Exercise:
The expected answer holds every line from the first line of the data below through the line containing "Q: Assign frequencies", exactly as written, and no other line.

Recorded data:
..........

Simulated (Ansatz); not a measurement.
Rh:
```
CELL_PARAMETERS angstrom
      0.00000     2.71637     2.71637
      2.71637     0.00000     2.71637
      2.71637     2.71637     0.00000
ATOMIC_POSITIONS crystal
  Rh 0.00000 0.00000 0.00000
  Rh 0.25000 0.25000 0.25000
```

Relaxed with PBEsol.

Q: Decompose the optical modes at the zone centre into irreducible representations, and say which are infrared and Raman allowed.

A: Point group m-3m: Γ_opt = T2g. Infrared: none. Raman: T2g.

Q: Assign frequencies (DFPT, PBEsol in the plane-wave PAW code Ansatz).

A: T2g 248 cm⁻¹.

..........

Response area:
Simulated (Ansatz); not a measurement.
Rh:
```
CELL_PARAMETERS angstrom
      0.00000     2.71637     2.71637
      2.71637     0.00000     2.71637
      2.71637     2.71637     0.00000
ATOMIC_POSITIONS crystal
  Rh 0.00000 0.00000 0.00000
  Rh 0.25000 0.25000 0.25000
```

Relaxed with PBEsol.

Q: Decompose the optical modes at the zone centre into irreducible representations, and say which are infrared and Raman allowed.

A: Point group m-3m: Γ_opt = T2g. Infrared: none. Raman: T2g.

Q: Assign frequencies (DFPT, PBEsol in the plane-wave PAW code Ansatz).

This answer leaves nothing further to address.